(EXTRACTED RECORDS Opens)

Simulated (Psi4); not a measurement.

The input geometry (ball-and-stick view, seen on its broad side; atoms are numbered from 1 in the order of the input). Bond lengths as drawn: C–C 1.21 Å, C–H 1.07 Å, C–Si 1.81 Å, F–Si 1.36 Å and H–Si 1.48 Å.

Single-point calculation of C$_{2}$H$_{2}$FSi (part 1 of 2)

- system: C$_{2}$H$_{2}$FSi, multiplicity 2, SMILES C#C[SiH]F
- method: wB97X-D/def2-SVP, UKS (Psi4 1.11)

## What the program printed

(EXTRACTED RECORDS Closes)

■ WORK INSTRUCTION:
All lines in the listing above from the line containing "Single-point calculation of" to the line containing "- method: wB97X-D/def2-SVP, UKS (Psi4 1.11)", inclusive, should be retyped exactly; no other lines should appear.

■ WRITTEN ANSWER:
Single-point calculation of C$_{2}$H$_{2}$FSi (part 1 of 2)

- system: C$_{2}$H$_{2}$FSi, multiplicity 2, SMILES C#C[SiH]F
- method: wB97X-D/def2-SVP, UKS (Psi4 1.11)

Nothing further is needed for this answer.